Reproduce the top of the data verbatim, through and including the line that contains "Theory: DFT PBEsol, scalar-relativistic, plane".

[[ Provided data, beginning ]]

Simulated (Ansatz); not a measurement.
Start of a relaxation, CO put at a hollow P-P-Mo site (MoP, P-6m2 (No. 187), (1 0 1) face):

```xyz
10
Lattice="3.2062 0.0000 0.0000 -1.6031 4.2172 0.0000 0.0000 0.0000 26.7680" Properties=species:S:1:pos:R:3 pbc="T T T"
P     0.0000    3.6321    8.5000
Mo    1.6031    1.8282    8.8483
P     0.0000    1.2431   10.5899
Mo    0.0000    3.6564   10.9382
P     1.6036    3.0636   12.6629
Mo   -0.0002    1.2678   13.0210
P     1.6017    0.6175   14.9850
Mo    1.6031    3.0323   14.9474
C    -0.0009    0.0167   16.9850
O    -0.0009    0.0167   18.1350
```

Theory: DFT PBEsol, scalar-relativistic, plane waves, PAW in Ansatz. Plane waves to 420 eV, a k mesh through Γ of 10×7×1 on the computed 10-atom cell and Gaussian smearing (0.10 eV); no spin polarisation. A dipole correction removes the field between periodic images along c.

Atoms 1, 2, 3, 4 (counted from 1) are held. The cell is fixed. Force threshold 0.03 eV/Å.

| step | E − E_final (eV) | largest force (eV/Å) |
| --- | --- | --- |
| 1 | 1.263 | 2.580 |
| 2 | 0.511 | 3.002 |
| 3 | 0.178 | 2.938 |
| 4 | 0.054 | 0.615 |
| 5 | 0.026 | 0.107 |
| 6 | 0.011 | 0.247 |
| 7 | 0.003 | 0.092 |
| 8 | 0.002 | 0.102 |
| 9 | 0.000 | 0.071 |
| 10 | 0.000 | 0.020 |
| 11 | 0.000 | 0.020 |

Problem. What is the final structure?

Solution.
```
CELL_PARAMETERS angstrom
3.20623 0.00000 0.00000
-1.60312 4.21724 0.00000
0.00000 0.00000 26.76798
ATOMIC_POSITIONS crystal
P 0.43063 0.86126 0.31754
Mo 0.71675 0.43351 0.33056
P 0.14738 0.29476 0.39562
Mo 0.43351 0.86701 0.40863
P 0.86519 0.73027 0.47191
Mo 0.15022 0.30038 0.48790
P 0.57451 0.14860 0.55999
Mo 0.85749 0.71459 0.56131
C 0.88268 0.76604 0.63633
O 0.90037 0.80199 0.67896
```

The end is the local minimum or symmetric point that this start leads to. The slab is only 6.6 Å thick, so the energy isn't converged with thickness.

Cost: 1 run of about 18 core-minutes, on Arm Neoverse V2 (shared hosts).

[[ Provided data, end ]]

## Task solution
Simulated (Ansatz); not a measurement.
Start of a relaxation, CO put at a hollow P-P-Mo site (MoP, P-6m2 (No. 187), (1 0 1) face):

```xyz
10
Lattice="3.2062 0.0000 0.0000 -1.6031 4.2172 0.0000 0.0000 0.0000 26.7680" Properties=species:S:1:pos:R:3 pbc="T T T"
P     0.0000    3.6321    8.5000
Mo    1.6031    1.8282    8.8483
P     0.0000    1.2431   10.5899
Mo    0.0000    3.6564   10.9382
P     1.6036    3.0636   12.6629
Mo   -0.0002    1.2678   13.0210
P     1.6017    0.6175   14.9850
Mo    1.6031    3.0323   14.9474
C    -0.0009    0.0167   16.9850
O    -0.0009    0.0167   18.1350
```

Theory: DFT PBEsol, scalar-relativistic, plane waves, PAW in Ansatz. Plane waves to 420 eV, a k mesh through Γ of 10×7×1 on the computed 10-atom cell and Gaussian smearing (0.10 eV); no spin polarisation. A dipole correction removes the field between periodic images along c.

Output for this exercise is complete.